*** Begin section ***

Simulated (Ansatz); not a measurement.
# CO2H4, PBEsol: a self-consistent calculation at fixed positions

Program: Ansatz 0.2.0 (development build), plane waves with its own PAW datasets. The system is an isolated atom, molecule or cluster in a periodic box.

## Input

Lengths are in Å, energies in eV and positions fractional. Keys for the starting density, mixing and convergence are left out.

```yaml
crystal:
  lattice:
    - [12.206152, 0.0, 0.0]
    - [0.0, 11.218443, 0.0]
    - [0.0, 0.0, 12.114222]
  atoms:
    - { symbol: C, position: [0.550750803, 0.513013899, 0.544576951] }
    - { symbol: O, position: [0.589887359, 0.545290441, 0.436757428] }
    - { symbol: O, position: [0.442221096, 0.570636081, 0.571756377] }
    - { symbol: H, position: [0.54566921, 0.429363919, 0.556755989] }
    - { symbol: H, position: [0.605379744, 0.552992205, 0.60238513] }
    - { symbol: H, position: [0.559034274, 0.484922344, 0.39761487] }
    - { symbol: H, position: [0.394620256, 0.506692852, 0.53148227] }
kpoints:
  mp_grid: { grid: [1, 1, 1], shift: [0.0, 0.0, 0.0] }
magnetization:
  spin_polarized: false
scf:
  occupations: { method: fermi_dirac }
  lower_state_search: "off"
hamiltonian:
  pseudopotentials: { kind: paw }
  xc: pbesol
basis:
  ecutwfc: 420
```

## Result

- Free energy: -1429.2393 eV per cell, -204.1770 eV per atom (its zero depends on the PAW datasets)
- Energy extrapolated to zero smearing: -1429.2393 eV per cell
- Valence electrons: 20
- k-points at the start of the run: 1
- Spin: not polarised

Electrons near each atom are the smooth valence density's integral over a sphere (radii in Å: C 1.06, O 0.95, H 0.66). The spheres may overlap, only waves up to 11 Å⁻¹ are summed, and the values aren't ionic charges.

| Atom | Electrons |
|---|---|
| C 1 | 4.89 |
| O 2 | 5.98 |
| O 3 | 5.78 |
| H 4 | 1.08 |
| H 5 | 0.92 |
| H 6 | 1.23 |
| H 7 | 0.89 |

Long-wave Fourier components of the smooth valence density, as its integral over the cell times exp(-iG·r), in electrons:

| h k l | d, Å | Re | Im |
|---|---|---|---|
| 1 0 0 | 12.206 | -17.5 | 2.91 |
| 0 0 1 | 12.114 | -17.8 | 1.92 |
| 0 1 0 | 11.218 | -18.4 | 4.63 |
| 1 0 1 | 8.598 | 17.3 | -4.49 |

*** End section ***

> **WORK ORDER**:
Start with the first line of the data and print every line exactly. The line containing "-18.4 | 4.63 |" is the last one to include.

> **TASK RESPONSE**:
Simulated (Ansatz); not a measurement.
# CO2H4, PBEsol: a self-consistent calculation at fixed positions

Program: Ansatz 0.2.0 (development build), plane waves with its own PAW datasets. The system is an isolated atom, molecule or cluster in a periodic box.

## Input

Lengths are in Å, energies in eV and positions fractional. Keys for the starting density, mixing and convergence are left out.

```yaml
crystal:
  lattice:
    - [12.206152, 0.0, 0.0]
    - [0.0, 11.218443, 0.0]
    - [0.0, 0.0, 12.114222]
  atoms:
    - { symbol: C, position: [0.550750803, 0.513013899, 0.544576951] }
    - { symbol: O, position: [0.589887359, 0.545290441, 0.436757428] }
    - { symbol: O, position: [0.442221096, 0.570636081, 0.571756377] }
    - { symbol: H, position: [0.54566921, 0.429363919, 0.556755989] }
    - { symbol: H, position: [0.605379744, 0.552992205, 0.60238513] }
    - { symbol: H, position: [0.559034274, 0.484922344, 0.39761487] }
    - { symbol: H, position: [0.394620256, 0.506692852, 0.53148227] }
kpoints:
  mp_grid: { grid: [1, 1, 1], shift: [0.0, 0.0, 0.0] }
magnetization:
  spin_polarized: false
scf:
  occupations: { method: fermi_dirac }
  lower_state_search: "off"
hamiltonian:
  pseudopotentials: { kind: paw }
  xc: pbesol
basis:
  ecutwfc: 420
```

## Result

- Free energy: -1429.2393 eV per cell, -204.1770 eV per atom (its zero depends on the PAW datasets)
- Energy extrapolated to zero smearing: -1429.2393 eV per cell
- Valence electrons: 20
- k-points at the start of the run: 1
- Spin: not polarised

Electrons near each atom are the smooth valence density's integral over a sphere (radii in Å: C 1.06, O 0.95, H 0.66). The spheres may overlap, only waves up to 11 Å⁻¹ are summed, and the values aren't ionic charges.

| Atom | Electrons |
|---|---|
| C 1 | 4.89 |
| O 2 | 5.98 |
| O 3 | 5.78 |
| H 4 | 1.08 |
| H 5 | 0.92 |
| H 6 | 1.23 |
| H 7 | 0.89 |

Long-wave Fourier components of the smooth valence density, as its integral over the cell times exp(-iG·r), in electrons:

| h k l | d, Å | Re | Im |
|---|---|---|---|
| 1 0 0 | 12.206 | -17.5 | 2.91 |
| 0 0 1 | 12.114 | -17.8 | 1.92 |
| 0 1 0 | 11.218 | -18.4 | 4.63 |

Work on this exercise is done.